*** Recorded data Section Begins ***

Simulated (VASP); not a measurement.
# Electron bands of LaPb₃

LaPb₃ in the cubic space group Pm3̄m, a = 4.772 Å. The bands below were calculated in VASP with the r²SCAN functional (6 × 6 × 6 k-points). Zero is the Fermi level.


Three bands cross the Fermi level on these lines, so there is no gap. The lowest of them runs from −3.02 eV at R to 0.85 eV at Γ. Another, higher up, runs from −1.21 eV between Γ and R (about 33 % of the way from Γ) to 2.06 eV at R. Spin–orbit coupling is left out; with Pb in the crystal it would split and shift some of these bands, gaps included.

*** Recorded data Section Ends ***

▶ Activity: Transcribe, exactly and without additions, the lines of the records above, beginning with the line that contains "# Electron bands of LaPb₃" and ending with the line that contains "LaPb₃ in the", both included.

▶ Response:
# Electron bands of LaPb₃

LaPb₃ in the cubic space group Pm3̄m, a = 4.772 Å. The bands below were calculated in VASP with the r²SCAN functional (6 × 6 × 6 k-points). Zero is the Fermi level.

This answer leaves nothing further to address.